━━━━━━━━━━
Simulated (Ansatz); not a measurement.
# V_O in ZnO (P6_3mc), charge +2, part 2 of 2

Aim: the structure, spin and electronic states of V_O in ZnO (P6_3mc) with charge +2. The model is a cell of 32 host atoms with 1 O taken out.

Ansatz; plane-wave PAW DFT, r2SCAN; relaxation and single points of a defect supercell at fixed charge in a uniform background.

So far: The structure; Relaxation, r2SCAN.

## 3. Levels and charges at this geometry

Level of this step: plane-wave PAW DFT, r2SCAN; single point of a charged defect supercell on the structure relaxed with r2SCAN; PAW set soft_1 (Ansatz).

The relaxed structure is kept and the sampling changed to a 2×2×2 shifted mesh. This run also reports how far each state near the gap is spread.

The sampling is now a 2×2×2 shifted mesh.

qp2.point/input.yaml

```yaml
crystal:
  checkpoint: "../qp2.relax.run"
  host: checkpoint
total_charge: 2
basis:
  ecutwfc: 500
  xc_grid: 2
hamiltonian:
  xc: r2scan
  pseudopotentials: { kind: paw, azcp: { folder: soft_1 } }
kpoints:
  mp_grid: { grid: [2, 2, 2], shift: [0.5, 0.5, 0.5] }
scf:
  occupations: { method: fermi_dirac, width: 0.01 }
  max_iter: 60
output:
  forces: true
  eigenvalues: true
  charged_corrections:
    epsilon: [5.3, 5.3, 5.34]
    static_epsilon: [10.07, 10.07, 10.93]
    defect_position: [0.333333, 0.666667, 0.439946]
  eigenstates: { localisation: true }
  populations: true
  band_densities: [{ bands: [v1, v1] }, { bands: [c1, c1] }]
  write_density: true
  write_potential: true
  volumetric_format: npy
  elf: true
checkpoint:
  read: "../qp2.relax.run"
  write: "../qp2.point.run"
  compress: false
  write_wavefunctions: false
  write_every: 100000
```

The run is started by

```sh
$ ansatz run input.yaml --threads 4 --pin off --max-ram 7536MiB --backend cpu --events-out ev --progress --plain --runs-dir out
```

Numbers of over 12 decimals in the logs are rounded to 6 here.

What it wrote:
━━━━━━━━━━

Activity -
Starting at the first line of the records, print each line exactly, stopping after the line that contains "The relaxed structure".

Task result -
Simulated (Ansatz); not a measurement.
# V_O in ZnO (P6_3mc), charge +2, part 2 of 2

Aim: the structure, spin and electronic states of V_O in ZnO (P6_3mc) with charge +2. The model is a cell of 32 host atoms with 1 O taken out.

Ansatz; plane-wave PAW DFT, r2SCAN; relaxation and single points of a defect supercell at fixed charge in a uniform background.

So far: The structure; Relaxation, r2SCAN.

## 3. Levels and charges at this geometry

Level of this step: plane-wave PAW DFT, r2SCAN; single point of a charged defect supercell on the structure relaxed with r2SCAN; PAW set soft_1 (Ansatz).

The relaxed structure is kept and the sampling changed to a 2×2×2 shifted mesh. This run also reports how far each state near the gap is spread.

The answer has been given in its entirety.